REQUIREMENT
Every entry below should be written out again exactly.

THE DATA
::::

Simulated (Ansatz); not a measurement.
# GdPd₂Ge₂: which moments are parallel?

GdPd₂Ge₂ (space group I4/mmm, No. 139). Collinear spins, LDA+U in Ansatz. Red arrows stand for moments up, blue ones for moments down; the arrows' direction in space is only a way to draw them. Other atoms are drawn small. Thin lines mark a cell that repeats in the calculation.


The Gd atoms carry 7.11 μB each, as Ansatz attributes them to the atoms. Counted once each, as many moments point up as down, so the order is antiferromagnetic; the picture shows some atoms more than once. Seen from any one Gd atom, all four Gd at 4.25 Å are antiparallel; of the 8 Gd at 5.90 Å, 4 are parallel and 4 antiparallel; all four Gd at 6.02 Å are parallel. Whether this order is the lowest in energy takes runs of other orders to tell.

::::

EXERCISE OUTPUT
Simulated (Ansatz); not a measurement.
# GdPd₂Ge₂: which moments are parallel?

GdPd₂Ge₂ (space group I4/mmm, No. 139). Collinear spins, LDA+U in Ansatz. Red arrows stand for moments up, blue ones for moments down; the arrows' direction in space is only a way to draw them. Other atoms are drawn small. Thin lines mark a cell that repeats in the calculation.


The Gd atoms carry 7.11 μB each, as Ansatz attributes them to the atoms. Counted once each, as many moments point up as down, so the order is antiferromagnetic; the picture shows some atoms more than once. Seen from any one Gd atom, all four Gd at 4.25 Å are antiparallel; of the 8 Gd at 5.90 Å, 4 are parallel and 4 antiparallel; all four Gd at 6.02 Å are parallel. Whether this order is the lowest in energy takes runs of other orders to tell.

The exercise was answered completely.